REQUIREMENT: Retype every entry exactly, character for character.

DATA LISTING:
########
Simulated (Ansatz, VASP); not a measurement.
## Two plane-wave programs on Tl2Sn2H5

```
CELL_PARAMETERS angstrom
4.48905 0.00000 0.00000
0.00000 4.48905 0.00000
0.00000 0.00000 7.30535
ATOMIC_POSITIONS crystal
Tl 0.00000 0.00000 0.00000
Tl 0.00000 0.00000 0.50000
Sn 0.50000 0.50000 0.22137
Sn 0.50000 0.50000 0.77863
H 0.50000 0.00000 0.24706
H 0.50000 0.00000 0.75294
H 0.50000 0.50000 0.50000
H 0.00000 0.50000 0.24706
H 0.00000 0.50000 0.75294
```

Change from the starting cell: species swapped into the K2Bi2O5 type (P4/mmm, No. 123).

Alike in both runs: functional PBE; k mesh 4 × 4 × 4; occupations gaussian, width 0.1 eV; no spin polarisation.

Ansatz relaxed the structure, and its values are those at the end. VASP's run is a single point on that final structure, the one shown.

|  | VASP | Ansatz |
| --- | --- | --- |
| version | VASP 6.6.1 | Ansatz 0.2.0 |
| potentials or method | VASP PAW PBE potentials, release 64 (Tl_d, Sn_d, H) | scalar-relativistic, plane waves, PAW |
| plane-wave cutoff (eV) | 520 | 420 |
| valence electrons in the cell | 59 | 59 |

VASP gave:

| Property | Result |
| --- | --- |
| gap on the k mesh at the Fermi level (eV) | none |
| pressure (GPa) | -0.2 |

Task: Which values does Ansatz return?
########

WRITTEN RESPONSE:
Simulated (Ansatz, VASP); not a measurement.
## Two plane-wave programs on Tl2Sn2H5

```
CELL_PARAMETERS angstrom
4.48905 0.00000 0.00000
0.00000 4.48905 0.00000
0.00000 0.00000 7.30535
ATOMIC_POSITIONS crystal
Tl 0.00000 0.00000 0.00000
Tl 0.00000 0.00000 0.50000
Sn 0.50000 0.50000 0.22137
Sn 0.50000 0.50000 0.77863
H 0.50000 0.00000 0.24706
H 0.50000 0.00000 0.75294
H 0.50000 0.50000 0.50000
H 0.00000 0.50000 0.24706
H 0.00000 0.50000 0.75294
```

Change from the starting cell: species swapped into the K2Bi2O5 type (P4/mmm, No. 123).

Alike in both runs: functional PBE; k mesh 4 × 4 × 4; occupations gaussian, width 0.1 eV; no spin polarisation.

Ansatz relaxed the structure, and its values are those at the end. VASP's run is a single point on that final structure, the one shown.

|  | VASP | Ansatz |
| --- | --- | --- |
| version | VASP 6.6.1 | Ansatz 0.2.0 |
| potentials or method | VASP PAW PBE potentials, release 64 (Tl_d, Sn_d, H) | scalar-relativistic, plane waves, PAW |
| plane-wave cutoff (eV) | 520 | 420 |
| valence electrons in the cell | 59 | 59 |

VASP gave:

| Property | Result |
| --- | --- |
| gap on the k mesh at the Fermi level (eV) | none |
| pressure (GPa) | -0.2 |

Task: Which values does Ansatz return?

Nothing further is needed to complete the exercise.